• Data extract:
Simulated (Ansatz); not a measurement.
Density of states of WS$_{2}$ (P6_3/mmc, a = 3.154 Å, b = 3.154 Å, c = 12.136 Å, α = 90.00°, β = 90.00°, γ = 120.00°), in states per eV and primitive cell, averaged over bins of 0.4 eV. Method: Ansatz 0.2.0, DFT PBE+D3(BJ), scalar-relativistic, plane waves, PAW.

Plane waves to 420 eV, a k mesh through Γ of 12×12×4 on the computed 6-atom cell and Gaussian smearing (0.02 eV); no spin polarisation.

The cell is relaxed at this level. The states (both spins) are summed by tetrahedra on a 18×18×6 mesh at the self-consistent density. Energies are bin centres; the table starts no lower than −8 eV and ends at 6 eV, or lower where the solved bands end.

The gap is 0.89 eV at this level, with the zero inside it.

• Brief: In the data above, retype exactly and only the lines between the one holding "Density of states" and the one holding "The cell is", inclusive.

• Exercise output:
Density of states of WS$_{2}$ (P6_3/mmc, a = 3.154 Å, b = 3.154 Å, c = 12.136 Å, α = 90.00°, β = 90.00°, γ = 120.00°), in states per eV and primitive cell, averaged over bins of 0.4 eV. Method: Ansatz 0.2.0, DFT PBE+D3(BJ), scalar-relativistic, plane waves, PAW.

Plane waves to 420 eV, a k mesh through Γ of 12×12×4 on the computed 6-atom cell and Gaussian smearing (0.02 eV); no spin polarisation.

The cell is relaxed at this level. The states (both spins) are summed by tetrahedra on a 18×18×6 mesh at the self-consistent density. Energies are bin centres; the table starts no lower than −8 eV and ends at 6 eV, or lower where the solved bands end.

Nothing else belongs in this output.